*ASSIGNMENT:*
Repeat the lines of the data that follow, please, starting at the first and stopping after the one with "Slabs of 4 planes".

************
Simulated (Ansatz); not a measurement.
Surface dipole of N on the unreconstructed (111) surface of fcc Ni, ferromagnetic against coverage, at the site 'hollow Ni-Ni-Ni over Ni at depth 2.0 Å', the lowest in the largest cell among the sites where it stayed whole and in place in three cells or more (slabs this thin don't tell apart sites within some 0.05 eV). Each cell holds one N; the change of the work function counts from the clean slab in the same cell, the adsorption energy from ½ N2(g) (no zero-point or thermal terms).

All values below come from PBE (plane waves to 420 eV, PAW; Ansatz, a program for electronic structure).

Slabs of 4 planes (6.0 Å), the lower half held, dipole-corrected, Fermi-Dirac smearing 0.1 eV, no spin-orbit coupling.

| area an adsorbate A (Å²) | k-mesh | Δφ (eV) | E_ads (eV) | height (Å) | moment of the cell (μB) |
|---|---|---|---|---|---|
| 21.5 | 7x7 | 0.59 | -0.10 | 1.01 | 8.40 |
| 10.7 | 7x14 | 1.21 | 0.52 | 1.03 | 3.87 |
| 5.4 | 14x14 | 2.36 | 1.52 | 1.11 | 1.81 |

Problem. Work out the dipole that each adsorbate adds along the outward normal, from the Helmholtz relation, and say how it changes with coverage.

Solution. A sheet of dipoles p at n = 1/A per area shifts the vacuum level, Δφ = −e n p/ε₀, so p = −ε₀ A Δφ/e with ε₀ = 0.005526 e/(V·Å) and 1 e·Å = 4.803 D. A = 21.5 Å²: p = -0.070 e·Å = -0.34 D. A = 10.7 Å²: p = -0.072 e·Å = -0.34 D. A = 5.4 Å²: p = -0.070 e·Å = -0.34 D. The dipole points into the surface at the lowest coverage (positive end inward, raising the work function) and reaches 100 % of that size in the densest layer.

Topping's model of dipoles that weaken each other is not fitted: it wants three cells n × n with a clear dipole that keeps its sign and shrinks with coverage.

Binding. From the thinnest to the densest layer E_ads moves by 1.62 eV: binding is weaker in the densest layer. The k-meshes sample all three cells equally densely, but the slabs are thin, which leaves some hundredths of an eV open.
************

*RESULT:*
Simulated (Ansatz); not a measurement.
Surface dipole of N on the unreconstructed (111) surface of fcc Ni, ferromagnetic against coverage, at the site 'hollow Ni-Ni-Ni over Ni at depth 2.0 Å', the lowest in the largest cell among the sites where it stayed whole and in place in three cells or more (slabs this thin don't tell apart sites within some 0.05 eV). Each cell holds one N; the change of the work function counts from the clean slab in the same cell, the adsorption energy from ½ N2(g) (no zero-point or thermal terms).

All values below come from PBE (plane waves to 420 eV, PAW; Ansatz, a program for electronic structure).

Slabs of 4 planes (6.0 Å), the lower half held, dipole-corrected, Fermi-Dirac smearing 0.1 eV, no spin-orbit coupling.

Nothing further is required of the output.